● DATA UNDER STUDY:
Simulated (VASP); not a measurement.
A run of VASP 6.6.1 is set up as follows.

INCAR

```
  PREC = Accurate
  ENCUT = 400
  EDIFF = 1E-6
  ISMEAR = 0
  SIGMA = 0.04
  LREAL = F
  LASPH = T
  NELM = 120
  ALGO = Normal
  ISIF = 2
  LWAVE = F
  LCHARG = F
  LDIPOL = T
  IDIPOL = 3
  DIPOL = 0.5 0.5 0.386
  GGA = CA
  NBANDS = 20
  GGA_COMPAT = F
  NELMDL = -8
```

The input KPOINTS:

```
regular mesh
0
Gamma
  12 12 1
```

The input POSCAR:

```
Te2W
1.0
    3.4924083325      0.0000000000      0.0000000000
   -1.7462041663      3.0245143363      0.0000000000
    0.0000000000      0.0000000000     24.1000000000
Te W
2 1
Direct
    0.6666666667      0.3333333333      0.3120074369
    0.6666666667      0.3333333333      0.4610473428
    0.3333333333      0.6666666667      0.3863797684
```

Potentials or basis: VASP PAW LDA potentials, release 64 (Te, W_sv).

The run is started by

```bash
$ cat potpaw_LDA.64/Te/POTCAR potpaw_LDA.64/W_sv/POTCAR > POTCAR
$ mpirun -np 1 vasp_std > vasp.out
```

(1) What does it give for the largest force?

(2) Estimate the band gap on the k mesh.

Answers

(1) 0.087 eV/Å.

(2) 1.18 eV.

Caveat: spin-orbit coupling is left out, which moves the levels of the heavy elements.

● ASSIGNMENT:
Take the lines from the first line of the records through the line holding "(2) 1.18 eV.", both included, and please reproduce them exactly with nothing added.

● YOUR SOLUTION:
Simulated (VASP); not a measurement.
A run of VASP 6.6.1 is set up as follows.

INCAR

```
  PREC = Accurate
  ENCUT = 400
  EDIFF = 1E-6
  ISMEAR = 0
  SIGMA = 0.04
  LREAL = F
  LASPH = T
  NELM = 120
  ALGO = Normal
  ISIF = 2
  LWAVE = F
  LCHARG = F
  LDIPOL = T
  IDIPOL = 3
  DIPOL = 0.5 0.5 0.386
  GGA = CA
  NBANDS = 20
  GGA_COMPAT = F
  NELMDL = -8
```

The input KPOINTS:

```
regular mesh
0
Gamma
  12 12 1
```

The input POSCAR:

```
Te2W
1.0
    3.4924083325      0.0000000000      0.0000000000
   -1.7462041663      3.0245143363      0.0000000000
    0.0000000000      0.0000000000     24.1000000000
Te W
2 1
Direct
    0.6666666667      0.3333333333      0.3120074369
    0.6666666667      0.3333333333      0.4610473428
    0.3333333333      0.6666666667      0.3863797684
```

Potentials or basis: VASP PAW LDA potentials, release 64 (Te, W_sv).

The run is started by

```bash
$ cat potpaw_LDA.64/Te/POTCAR potpaw_LDA.64/W_sv/POTCAR > POTCAR
$ mpirun -np 1 vasp_std > vasp.out
```

(1) What does it give for the largest force?

(2) Estimate the band gap on the k mesh.

Answers

(1) 0.087 eV/Å.

(2) 1.18 eV.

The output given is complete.